→ **BRIEF**: Exactly reproduce the data from its first line through the line with "Question: Predict the band gap on the k mesh.", leaving out every line after it.

====== EXCERPTED DATA ======
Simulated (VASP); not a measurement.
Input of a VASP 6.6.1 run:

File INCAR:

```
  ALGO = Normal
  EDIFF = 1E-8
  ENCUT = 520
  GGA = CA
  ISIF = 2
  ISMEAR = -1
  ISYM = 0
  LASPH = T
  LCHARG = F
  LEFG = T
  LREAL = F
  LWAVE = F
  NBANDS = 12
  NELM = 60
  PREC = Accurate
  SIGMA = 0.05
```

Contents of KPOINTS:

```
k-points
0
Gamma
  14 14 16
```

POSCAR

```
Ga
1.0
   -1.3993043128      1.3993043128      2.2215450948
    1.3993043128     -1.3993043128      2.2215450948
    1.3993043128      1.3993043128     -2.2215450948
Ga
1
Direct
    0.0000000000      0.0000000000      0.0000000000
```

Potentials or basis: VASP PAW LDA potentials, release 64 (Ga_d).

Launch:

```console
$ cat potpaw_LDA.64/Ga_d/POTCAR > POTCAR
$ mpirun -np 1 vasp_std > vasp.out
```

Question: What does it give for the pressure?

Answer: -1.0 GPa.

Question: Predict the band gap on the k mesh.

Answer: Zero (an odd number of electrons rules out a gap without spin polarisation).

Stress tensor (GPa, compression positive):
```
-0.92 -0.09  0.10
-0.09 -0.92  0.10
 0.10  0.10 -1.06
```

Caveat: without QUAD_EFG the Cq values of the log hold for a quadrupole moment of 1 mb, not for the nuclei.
======

→ **ANSWER AREA**:
Simulated (VASP); not a measurement.
Input of a VASP 6.6.1 run:

File INCAR:

```
  ALGO = Normal
  EDIFF = 1E-8
  ENCUT = 520
  GGA = CA
  ISIF = 2
  ISMEAR = -1
  ISYM = 0
  LASPH = T
  LCHARG = F
  LEFG = T
  LREAL = F
  LWAVE = F
  NBANDS = 12
  NELM = 60
  PREC = Accurate
  SIGMA = 0.05
```

Contents of KPOINTS:

```
k-points
0
Gamma
  14 14 16
```

POSCAR

```
Ga
1.0
   -1.3993043128      1.3993043128      2.2215450948
    1.3993043128     -1.3993043128      2.2215450948
    1.3993043128      1.3993043128     -2.2215450948
Ga
1
Direct
    0.0000000000      0.0000000000      0.0000000000
```

Potentials or basis: VASP PAW LDA potentials, release 64 (Ga_d).

Launch:

```console
$ cat potpaw_LDA.64/Ga_d/POTCAR > POTCAR
$ mpirun -np 1 vasp_std > vasp.out
```

Question: What does it give for the pressure?

Answer: -1.0 GPa.

Question: Predict the band gap on the k mesh.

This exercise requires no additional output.